▸ Action item
Repeat the lines of the data that follow, please, starting at the first and stopping after the one with "(Each run started".

▸ Supplied information
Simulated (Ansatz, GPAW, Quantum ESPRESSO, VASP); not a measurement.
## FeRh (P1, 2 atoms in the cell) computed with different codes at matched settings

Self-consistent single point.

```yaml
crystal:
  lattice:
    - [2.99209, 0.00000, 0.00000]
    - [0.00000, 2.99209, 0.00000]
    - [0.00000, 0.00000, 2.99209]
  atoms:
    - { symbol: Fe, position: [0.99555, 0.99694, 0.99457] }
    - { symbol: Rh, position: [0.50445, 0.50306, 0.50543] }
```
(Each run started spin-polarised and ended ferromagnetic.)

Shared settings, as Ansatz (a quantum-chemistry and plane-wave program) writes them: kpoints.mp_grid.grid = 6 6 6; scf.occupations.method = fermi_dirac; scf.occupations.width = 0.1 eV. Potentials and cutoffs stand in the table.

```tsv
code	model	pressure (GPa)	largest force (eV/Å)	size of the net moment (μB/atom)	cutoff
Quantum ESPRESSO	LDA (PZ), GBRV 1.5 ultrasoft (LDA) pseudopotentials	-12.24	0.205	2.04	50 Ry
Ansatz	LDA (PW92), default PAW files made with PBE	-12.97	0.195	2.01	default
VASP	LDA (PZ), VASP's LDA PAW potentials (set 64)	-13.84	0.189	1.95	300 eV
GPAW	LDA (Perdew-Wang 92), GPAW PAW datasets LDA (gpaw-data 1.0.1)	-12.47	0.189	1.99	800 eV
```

▸ Written solution
Simulated (Ansatz, GPAW, Quantum ESPRESSO, VASP); not a measurement.
## FeRh (P1, 2 atoms in the cell) computed with different codes at matched settings

Self-consistent single point.

```yaml
crystal:
  lattice:
    - [2.99209, 0.00000, 0.00000]
    - [0.00000, 2.99209, 0.00000]
    - [0.00000, 0.00000, 2.99209]
  atoms:
    - { symbol: Fe, position: [0.99555, 0.99694, 0.99457] }
    - { symbol: Rh, position: [0.50445, 0.50306, 0.50543] }
```
(Each run started spin-polarised and ended ferromagnetic.)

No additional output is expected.